**Work instruction**: Retype, without any change, the first line of the records and every line after it through the one containing "# Bi2N4Br2Sr2, PBE0: a".

**Data for analysis**:
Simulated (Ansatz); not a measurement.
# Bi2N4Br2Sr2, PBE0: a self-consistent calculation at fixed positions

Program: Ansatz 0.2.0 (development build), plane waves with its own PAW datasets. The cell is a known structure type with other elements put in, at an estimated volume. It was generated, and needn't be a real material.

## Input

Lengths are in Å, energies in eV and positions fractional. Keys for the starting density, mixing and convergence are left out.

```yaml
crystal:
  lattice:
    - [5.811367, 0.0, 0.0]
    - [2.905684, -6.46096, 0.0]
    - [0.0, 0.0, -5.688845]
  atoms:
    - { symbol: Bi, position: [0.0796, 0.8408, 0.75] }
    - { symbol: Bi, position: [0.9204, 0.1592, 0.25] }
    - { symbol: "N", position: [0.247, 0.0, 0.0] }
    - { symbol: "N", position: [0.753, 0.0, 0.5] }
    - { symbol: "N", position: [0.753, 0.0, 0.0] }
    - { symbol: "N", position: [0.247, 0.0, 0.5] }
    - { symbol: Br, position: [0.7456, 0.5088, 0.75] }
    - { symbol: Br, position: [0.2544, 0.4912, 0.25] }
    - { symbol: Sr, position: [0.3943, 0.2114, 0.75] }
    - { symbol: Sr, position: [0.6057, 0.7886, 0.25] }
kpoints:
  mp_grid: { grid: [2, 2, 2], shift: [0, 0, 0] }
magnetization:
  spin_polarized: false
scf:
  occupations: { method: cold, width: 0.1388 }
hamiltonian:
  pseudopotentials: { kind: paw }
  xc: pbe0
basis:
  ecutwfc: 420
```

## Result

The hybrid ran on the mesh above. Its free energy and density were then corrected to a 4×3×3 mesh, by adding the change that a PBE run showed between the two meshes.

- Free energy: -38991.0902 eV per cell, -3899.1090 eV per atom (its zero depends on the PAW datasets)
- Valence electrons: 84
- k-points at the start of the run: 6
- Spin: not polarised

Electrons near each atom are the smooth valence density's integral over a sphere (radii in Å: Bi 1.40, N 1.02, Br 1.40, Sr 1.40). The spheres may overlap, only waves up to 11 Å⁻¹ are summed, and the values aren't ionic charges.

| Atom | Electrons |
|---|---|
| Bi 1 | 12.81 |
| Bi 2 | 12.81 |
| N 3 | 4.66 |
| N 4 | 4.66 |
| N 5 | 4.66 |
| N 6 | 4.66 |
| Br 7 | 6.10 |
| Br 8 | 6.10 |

**Task result**:
Simulated (Ansatz); not a measurement.
# Bi2N4Br2Sr2, PBE0: a self-consistent calculation at fixed positions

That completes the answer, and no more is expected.